Each line of the data has to be written out again exactly as shown.

(Beginning of Information supplied)

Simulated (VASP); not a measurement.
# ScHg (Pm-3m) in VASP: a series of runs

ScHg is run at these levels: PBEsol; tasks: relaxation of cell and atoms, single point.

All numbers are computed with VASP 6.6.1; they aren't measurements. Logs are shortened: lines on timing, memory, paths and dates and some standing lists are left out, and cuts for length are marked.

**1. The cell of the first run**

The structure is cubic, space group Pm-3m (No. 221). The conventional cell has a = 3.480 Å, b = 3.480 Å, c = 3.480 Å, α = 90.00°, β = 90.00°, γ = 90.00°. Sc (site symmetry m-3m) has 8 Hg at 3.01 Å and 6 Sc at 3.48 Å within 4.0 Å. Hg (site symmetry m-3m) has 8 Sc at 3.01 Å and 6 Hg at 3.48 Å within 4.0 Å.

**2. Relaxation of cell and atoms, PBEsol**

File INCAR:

(End of Information supplied)

[Your solution]
Simulated (VASP); not a measurement.
# ScHg (Pm-3m) in VASP: a series of runs

ScHg is run at these levels: PBEsol; tasks: relaxation of cell and atoms, single point.

All numbers are computed with VASP 6.6.1; they aren't measurements. Logs are shortened: lines on timing, memory, paths and dates and some standing lists are left out, and cuts for length are marked.

**1. The cell of the first run**

The structure is cubic, space group Pm-3m (No. 221). The conventional cell has a = 3.480 Å, b = 3.480 Å, c = 3.480 Å, α = 90.00°, β = 90.00°, γ = 90.00°. Sc (site symmetry m-3m) has 8 Hg at 3.01 Å and 6 Sc at 3.48 Å within 4.0 Å. Hg (site symmetry m-3m) has 8 Sc at 3.01 Å and 6 Hg at 3.48 Å within 4.0 Å.

**2. Relaxation of cell and atoms, PBEsol**

File INCAR:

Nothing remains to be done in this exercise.